------------------------------

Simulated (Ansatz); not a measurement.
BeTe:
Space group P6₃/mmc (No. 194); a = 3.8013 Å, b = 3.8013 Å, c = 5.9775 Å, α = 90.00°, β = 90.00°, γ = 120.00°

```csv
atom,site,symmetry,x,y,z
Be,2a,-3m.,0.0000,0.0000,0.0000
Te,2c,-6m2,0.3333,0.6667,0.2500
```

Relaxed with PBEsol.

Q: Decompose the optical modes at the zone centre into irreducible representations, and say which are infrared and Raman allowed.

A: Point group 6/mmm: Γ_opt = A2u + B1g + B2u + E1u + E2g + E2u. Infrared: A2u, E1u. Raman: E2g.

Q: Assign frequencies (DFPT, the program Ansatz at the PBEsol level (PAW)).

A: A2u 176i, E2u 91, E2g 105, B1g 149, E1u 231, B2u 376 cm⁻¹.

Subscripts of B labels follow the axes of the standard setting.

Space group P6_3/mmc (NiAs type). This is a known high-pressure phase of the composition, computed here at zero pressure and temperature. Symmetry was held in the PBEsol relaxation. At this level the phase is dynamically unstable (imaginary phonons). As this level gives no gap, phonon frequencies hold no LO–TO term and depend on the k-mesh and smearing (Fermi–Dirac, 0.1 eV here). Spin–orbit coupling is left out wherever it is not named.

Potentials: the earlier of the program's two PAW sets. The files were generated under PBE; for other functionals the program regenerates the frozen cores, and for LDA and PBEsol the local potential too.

------------------------------

**WORK REQUEST**
The expected response is the material above given again line by line, from its first line to the line holding "Relaxed with PBEsol.", inclusive.

**PROBLEM SOLUTION**
Simulated (Ansatz); not a measurement.
BeTe:
Space group P6₃/mmc (No. 194); a = 3.8013 Å, b = 3.8013 Å, c = 5.9775 Å, α = 90.00°, β = 90.00°, γ = 120.00°

```csv
atom,site,symmetry,x,y,z
Be,2a,-3m.,0.0000,0.0000,0.0000
Te,2c,-6m2,0.3333,0.6667,0.2500
```

Relaxed with PBEsol.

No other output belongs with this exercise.